====

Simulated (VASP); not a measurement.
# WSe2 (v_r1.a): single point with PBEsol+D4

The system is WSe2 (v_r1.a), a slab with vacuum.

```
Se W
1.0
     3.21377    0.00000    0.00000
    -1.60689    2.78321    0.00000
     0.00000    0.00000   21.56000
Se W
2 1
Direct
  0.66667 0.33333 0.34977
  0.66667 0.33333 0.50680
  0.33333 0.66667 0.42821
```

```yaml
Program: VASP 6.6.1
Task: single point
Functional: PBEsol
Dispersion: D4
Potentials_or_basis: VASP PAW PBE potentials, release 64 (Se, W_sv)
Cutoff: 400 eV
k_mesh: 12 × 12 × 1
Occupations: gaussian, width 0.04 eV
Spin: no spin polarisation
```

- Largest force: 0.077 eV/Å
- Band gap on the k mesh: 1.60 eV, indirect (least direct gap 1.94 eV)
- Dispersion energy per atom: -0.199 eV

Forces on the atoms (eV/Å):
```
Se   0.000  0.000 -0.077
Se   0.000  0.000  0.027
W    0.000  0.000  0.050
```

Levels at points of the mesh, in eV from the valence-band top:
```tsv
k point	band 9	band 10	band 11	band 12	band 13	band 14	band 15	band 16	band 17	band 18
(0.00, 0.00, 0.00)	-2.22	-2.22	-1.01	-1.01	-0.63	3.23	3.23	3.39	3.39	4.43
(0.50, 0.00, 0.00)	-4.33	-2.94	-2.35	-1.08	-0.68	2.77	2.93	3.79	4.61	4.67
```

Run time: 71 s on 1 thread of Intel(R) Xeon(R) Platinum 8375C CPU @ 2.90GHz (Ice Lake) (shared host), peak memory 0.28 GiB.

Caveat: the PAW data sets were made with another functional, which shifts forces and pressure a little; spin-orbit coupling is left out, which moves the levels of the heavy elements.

====

In the entries above, find the line with "# WSe2 (v_r1.a): single point with PBEsol+D4" and the line with "Run time: 71", then set down exactly those two and every line between them, nothing else.

# WSe2 (v_r1.a): single point with PBEsol+D4

The system is WSe2 (v_r1.a), a slab with vacuum.

```
Se W
1.0
     3.21377    0.00000    0.00000
    -1.60689    2.78321    0.00000
     0.00000    0.00000   21.56000
Se W
2 1
Direct
  0.66667 0.33333 0.34977
  0.66667 0.33333 0.50680
  0.33333 0.66667 0.42821
```

```yaml
Program: VASP 6.6.1
Task: single point
Functional: PBEsol
Dispersion: D4
Potentials_or_basis: VASP PAW PBE potentials, release 64 (Se, W_sv)
Cutoff: 400 eV
k_mesh: 12 × 12 × 1
Occupations: gaussian, width 0.04 eV
Spin: no spin polarisation
```

- Largest force: 0.077 eV/Å
- Band gap on the k mesh: 1.60 eV, indirect (least direct gap 1.94 eV)
- Dispersion energy per atom: -0.199 eV

Forces on the atoms (eV/Å):
```
Se   0.000  0.000 -0.077
Se   0.000  0.000  0.027
W    0.000  0.000  0.050
```

Levels at points of the mesh, in eV from the valence-band top:
```tsv
k point	band 9	band 10	band 11	band 12	band 13	band 14	band 15	band 16	band 17	band 18
(0.00, 0.00, 0.00)	-2.22	-2.22	-1.01	-1.01	-0.63	3.23	3.23	3.39	3.39	4.43
(0.50, 0.00, 0.00)	-4.33	-2.94	-2.35	-1.08	-0.68	2.77	2.93	3.79	4.61	4.67
```

Run time: 71 s on 1 thread of Intel(R) Xeon(R) Platinum 8375C CPU @ 2.90GHz (Ice Lake) (shared host), peak memory 0.28 GiB.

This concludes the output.